****
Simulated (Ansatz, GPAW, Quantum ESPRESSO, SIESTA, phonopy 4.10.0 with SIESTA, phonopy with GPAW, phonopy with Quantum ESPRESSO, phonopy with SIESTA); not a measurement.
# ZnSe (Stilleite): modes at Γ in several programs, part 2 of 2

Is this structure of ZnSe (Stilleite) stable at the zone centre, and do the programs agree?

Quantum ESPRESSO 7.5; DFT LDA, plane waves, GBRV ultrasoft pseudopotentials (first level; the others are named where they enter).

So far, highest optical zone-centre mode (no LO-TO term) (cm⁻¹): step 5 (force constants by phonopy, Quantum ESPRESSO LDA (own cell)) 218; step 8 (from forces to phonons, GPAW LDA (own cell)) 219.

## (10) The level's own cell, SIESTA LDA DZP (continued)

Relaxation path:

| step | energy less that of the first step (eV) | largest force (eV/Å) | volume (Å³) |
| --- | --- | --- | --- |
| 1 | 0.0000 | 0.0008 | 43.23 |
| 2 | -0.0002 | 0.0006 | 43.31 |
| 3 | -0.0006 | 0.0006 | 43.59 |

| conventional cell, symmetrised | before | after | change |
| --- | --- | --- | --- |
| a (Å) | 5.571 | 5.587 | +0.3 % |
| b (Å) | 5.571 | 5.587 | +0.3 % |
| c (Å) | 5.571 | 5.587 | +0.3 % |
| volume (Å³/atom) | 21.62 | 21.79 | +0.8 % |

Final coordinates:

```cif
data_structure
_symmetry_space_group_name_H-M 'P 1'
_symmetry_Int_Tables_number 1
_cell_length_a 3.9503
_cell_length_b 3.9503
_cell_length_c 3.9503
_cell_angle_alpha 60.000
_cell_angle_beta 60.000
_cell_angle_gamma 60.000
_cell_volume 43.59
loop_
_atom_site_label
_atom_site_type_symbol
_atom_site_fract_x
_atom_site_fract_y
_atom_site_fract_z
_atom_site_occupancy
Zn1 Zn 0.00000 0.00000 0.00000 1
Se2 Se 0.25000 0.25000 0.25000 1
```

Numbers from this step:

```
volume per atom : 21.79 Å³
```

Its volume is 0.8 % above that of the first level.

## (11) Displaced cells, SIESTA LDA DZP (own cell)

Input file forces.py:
****

* Work instruction
Write out the lines of the entries, word for word, from the first through the one containing "0.0006 | 43.59 |", and stop at that line.

* Response area
Simulated (Ansatz, GPAW, Quantum ESPRESSO, SIESTA, phonopy 4.10.0 with SIESTA, phonopy with GPAW, phonopy with Quantum ESPRESSO, phonopy with SIESTA); not a measurement.
# ZnSe (Stilleite): modes at Γ in several programs, part 2 of 2

Is this structure of ZnSe (Stilleite) stable at the zone centre, and do the programs agree?

Quantum ESPRESSO 7.5; DFT LDA, plane waves, GBRV ultrasoft pseudopotentials (first level; the others are named where they enter).

So far, highest optical zone-centre mode (no LO-TO term) (cm⁻¹): step 5 (force constants by phonopy, Quantum ESPRESSO LDA (own cell)) 218; step 8 (from forces to phonons, GPAW LDA (own cell)) 219.

## (10) The level's own cell, SIESTA LDA DZP (continued)

Relaxation path:

| step | energy less that of the first step (eV) | largest force (eV/Å) | volume (Å³) |
| --- | --- | --- | --- |
| 1 | 0.0000 | 0.0008 | 43.23 |
| 2 | -0.0002 | 0.0006 | 43.31 |
| 3 | -0.0006 | 0.0006 | 43.59 |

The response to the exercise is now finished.